*** ENTRIES PROVIDED ***
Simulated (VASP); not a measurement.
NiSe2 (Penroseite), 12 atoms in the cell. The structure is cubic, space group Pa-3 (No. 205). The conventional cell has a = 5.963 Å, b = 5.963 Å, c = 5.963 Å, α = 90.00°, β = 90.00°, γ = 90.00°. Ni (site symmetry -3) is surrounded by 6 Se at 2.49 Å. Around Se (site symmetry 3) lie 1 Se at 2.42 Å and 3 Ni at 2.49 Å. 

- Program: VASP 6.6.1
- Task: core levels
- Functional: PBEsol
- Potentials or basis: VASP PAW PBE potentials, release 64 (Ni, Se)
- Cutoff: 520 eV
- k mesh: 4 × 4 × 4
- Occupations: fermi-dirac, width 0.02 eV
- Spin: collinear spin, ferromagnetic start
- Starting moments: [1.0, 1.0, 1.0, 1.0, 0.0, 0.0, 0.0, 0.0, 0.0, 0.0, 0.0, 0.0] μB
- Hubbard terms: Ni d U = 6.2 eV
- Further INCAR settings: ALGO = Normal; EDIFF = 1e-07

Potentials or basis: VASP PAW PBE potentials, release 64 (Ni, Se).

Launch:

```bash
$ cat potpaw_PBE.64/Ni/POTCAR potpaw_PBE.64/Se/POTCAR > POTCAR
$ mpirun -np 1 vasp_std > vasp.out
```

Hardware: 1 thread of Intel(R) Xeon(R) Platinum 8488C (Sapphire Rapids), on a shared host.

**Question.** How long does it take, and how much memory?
*** End of ENTRIES PROVIDED ***

# REQUIRED ACTION
The exact lines of the material above starting at the one that contains "- Spin: collinear spin, ferromagnetic start" and ending at the one that contains "Hardware: 1 thread" are what to retype; leave out everything else.

# EXERCISE SOLUTION
- Spin: collinear spin, ferromagnetic start
- Starting moments: [1.0, 1.0, 1.0, 1.0, 0.0, 0.0, 0.0, 0.0, 0.0, 0.0, 0.0, 0.0] μB
- Hubbard terms: Ni d U = 6.2 eV
- Further INCAR settings: ALGO = Normal; EDIFF = 1e-07

Potentials or basis: VASP PAW PBE potentials, release 64 (Ni, Se).

Launch:

```bash
$ cat potpaw_PBE.64/Ni/POTCAR potpaw_PBE.64/Se/POTCAR > POTCAR
$ mpirun -np 1 vasp_std > vasp.out
```

Hardware: 1 thread of Intel(R) Xeon(R) Platinum 8488C (Sapphire Rapids), on a shared host.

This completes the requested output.